» **DATA PROVIDED**
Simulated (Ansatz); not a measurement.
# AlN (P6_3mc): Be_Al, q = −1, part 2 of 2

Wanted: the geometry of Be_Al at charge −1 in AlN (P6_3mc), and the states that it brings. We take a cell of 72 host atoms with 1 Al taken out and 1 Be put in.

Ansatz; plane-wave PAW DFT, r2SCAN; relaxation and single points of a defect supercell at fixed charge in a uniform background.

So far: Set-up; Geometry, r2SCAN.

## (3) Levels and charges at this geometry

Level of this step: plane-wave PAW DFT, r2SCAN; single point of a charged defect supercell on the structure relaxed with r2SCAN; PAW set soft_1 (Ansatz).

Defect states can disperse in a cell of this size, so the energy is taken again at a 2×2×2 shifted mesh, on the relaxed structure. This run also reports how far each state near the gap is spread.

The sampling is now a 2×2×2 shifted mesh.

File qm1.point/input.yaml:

» **REQUIREMENT**
Please transcribe the full listing exactly, down to the last line.

» **WORKED SOLUTION**
Simulated (Ansatz); not a measurement.
# AlN (P6_3mc): Be_Al, q = −1, part 2 of 2

Wanted: the geometry of Be_Al at charge −1 in AlN (P6_3mc), and the states that it brings. We take a cell of 72 host atoms with 1 Al taken out and 1 Be put in.

Ansatz; plane-wave PAW DFT, r2SCAN; relaxation and single points of a defect supercell at fixed charge in a uniform background.

So far: Set-up; Geometry, r2SCAN.

## (3) Levels and charges at this geometry

Level of this step: plane-wave PAW DFT, r2SCAN; single point of a charged defect supercell on the structure relaxed with r2SCAN; PAW set soft_1 (Ansatz).

Defect states can disperse in a cell of this size, so the energy is taken again at a 2×2×2 shifted mesh, on the relaxed structure. This run also reports how far each state near the gap is spread.

The sampling is now a 2×2×2 shifted mesh.

File qm1.point/input.yaml:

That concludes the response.